The task here is to set down every line of the listing exactly.

####

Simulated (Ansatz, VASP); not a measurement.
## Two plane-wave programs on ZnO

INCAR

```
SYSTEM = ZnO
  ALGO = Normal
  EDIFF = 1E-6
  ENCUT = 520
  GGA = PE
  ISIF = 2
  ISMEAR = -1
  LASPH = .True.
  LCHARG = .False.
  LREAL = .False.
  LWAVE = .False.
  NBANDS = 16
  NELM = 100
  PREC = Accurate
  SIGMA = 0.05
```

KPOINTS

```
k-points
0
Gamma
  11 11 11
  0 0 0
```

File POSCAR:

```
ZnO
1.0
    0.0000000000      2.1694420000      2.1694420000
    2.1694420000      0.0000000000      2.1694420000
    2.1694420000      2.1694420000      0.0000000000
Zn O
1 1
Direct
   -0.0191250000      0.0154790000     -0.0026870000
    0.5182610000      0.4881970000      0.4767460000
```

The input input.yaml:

####

## Exercise response
Simulated (Ansatz, VASP); not a measurement.
## Two plane-wave programs on ZnO

INCAR

```
SYSTEM = ZnO
  ALGO = Normal
  EDIFF = 1E-6
  ENCUT = 520
  GGA = PE
  ISIF = 2
  ISMEAR = -1
  LASPH = .True.
  LCHARG = .False.
  LREAL = .False.
  LWAVE = .False.
  NBANDS = 16
  NELM = 100
  PREC = Accurate
  SIGMA = 0.05
```

KPOINTS

```
k-points
0
Gamma
  11 11 11
  0 0 0
```

File POSCAR:

```
ZnO
1.0
    0.0000000000      2.1694420000      2.1694420000
    2.1694420000      0.0000000000      2.1694420000
    2.1694420000      2.1694420000      0.0000000000
Zn O
1 1
Direct
   -0.0191250000      0.0154790000     -0.0026870000
    0.5182610000      0.4881970000      0.4767460000
```

The input input.yaml:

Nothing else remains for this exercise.